● **Data extracts**
#####

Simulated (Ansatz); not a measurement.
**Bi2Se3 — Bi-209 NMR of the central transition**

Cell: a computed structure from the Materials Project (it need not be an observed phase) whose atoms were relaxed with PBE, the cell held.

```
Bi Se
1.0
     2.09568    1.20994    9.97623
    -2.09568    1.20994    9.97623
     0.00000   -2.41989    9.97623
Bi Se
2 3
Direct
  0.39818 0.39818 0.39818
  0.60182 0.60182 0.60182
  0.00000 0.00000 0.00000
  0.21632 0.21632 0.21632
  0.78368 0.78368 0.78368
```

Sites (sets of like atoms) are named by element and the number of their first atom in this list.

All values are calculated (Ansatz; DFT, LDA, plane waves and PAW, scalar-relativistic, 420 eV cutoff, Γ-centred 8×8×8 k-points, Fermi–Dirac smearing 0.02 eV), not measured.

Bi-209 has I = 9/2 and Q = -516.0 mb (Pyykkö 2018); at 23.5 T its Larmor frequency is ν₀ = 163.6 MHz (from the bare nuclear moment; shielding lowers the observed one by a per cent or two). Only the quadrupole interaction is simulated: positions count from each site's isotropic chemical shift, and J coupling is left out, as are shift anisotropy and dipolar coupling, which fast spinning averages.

#####

● **Action item**
Output the records in full. Keep every character as it is.

● **Response box**
Simulated (Ansatz); not a measurement.
**Bi2Se3 — Bi-209 NMR of the central transition**

Cell: a computed structure from the Materials Project (it need not be an observed phase) whose atoms were relaxed with PBE, the cell held.

```
Bi Se
1.0
     2.09568    1.20994    9.97623
    -2.09568    1.20994    9.97623
     0.00000   -2.41989    9.97623
Bi Se
2 3
Direct
  0.39818 0.39818 0.39818
  0.60182 0.60182 0.60182
  0.00000 0.00000 0.00000
  0.21632 0.21632 0.21632
  0.78368 0.78368 0.78368
```

Sites (sets of like atoms) are named by element and the number of their first atom in this list.

All values are calculated (Ansatz; DFT, LDA, plane waves and PAW, scalar-relativistic, 420 eV cutoff, Γ-centred 8×8×8 k-points, Fermi–Dirac smearing 0.02 eV), not measured.

Bi-209 has I = 9/2 and Q = -516.0 mb (Pyykkö 2018); at 23.5 T its Larmor frequency is ν₀ = 163.6 MHz (from the bare nuclear moment; shielding lowers the observed one by a per cent or two). Only the quadrupole interaction is simulated: positions count from each site's isotropic chemical shift, and J coupling is left out, as are shift anisotropy and dipolar coupling, which fast spinning averages.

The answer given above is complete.